■ Recorded data

►

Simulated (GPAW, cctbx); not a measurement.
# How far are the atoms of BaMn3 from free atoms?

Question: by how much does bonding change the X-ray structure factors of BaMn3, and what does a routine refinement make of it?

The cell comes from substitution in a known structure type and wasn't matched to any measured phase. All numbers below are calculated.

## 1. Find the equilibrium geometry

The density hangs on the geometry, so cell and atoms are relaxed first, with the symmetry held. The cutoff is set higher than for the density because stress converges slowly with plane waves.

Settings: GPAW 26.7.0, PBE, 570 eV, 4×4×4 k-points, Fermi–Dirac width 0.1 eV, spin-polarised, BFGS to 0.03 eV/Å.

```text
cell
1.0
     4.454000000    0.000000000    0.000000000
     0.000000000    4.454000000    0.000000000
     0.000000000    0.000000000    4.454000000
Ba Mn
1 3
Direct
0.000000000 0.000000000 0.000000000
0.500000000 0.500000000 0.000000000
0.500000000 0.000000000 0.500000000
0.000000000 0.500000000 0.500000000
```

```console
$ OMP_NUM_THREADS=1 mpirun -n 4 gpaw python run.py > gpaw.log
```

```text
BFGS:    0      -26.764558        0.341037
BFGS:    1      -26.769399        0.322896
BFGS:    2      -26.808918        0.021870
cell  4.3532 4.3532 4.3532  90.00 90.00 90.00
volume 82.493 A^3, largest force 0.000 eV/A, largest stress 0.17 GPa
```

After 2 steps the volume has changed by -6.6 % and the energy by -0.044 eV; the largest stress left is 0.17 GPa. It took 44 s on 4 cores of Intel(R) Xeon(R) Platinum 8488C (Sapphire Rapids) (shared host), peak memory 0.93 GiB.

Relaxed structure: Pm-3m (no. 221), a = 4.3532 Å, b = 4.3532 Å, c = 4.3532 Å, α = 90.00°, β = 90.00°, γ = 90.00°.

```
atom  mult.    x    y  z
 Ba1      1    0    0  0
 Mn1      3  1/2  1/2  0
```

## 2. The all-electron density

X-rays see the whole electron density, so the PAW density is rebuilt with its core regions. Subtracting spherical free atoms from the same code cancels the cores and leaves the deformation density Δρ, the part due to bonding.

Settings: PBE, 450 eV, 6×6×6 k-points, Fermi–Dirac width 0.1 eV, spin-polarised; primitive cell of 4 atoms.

◄

Return, unchanged, the run of lines above that opens with the line containing "# How far are" and closes with the line containing "The density hangs". Include both.

■ Your solution
# How far are the atoms of BaMn3 from free atoms?

Question: by how much does bonding change the X-ray structure factors of BaMn3, and what does a routine refinement make of it?

The cell comes from substitution in a known structure type and wasn't matched to any measured phase. All numbers below are calculated.

## 1. Find the equilibrium geometry

The density hangs on the geometry, so cell and atoms are relaxed first, with the symmetry held. The cutoff is set higher than for the density because stress converges slowly with plane waves.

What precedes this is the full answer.